Action item
Return the following from the records below: each line, word for word, starting with the line that contains "Programs: Ansatz (an" and going on through the line that contains "CCSD/aug-cc-pVTZ (-0.025 eV), B97M-V/def2-TZVPP", with nothing outside that range.

------------------------------------------------------------------------

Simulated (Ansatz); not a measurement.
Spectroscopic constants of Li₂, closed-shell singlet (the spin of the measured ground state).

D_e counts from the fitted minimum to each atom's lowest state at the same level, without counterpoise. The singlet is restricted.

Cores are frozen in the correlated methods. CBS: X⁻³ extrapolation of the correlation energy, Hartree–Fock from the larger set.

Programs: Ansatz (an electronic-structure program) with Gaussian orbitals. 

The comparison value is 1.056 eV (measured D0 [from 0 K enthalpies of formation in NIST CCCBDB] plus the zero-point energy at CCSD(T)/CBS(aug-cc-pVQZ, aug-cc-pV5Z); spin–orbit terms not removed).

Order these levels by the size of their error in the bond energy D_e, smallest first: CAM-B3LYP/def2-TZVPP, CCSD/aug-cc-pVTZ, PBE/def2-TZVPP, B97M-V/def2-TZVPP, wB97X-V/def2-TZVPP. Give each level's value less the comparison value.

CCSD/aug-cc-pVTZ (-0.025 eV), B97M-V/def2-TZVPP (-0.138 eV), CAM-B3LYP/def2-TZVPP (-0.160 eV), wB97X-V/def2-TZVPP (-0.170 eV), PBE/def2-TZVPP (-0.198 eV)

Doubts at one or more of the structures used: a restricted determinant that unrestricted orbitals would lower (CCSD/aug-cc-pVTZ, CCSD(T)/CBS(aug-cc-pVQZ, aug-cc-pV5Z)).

------------------------------------------------------------------------

Response box
Programs: Ansatz (an electronic-structure program) with Gaussian orbitals. 

The comparison value is 1.056 eV (measured D0 [from 0 K enthalpies of formation in NIST CCCBDB] plus the zero-point energy at CCSD(T)/CBS(aug-cc-pVQZ, aug-cc-pV5Z); spin–orbit terms not removed).

Order these levels by the size of their error in the bond energy D_e, smallest first: CAM-B3LYP/def2-TZVPP, CCSD/aug-cc-pVTZ, PBE/def2-TZVPP, B97M-V/def2-TZVPP, wB97X-V/def2-TZVPP. Give each level's value less the comparison value.

CCSD/aug-cc-pVTZ (-0.025 eV), B97M-V/def2-TZVPP (-0.138 eV), CAM-B3LYP/def2-TZVPP (-0.160 eV), wB97X-V/def2-TZVPP (-0.170 eV), PBE/def2-TZVPP (-0.198 eV)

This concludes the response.